> _Required action_: An exact repetition of the listing is required.

┄┄┄┄┄┄┄┄┄┄

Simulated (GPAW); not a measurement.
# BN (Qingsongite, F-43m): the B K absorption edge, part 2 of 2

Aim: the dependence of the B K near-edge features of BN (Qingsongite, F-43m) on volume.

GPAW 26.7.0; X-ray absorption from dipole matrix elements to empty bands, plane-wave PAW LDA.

┄┄┄┄┄┄┄┄┄┄

> _Problem solution_:
Simulated (GPAW); not a measurement.
# BN (Qingsongite, F-43m): the B K absorption edge, part 2 of 2

Aim: the dependence of the B K near-edge features of BN (Qingsongite, F-43m) on volume.

GPAW 26.7.0; X-ray absorption from dipole matrix elements to empty bands, plane-wave PAW LDA.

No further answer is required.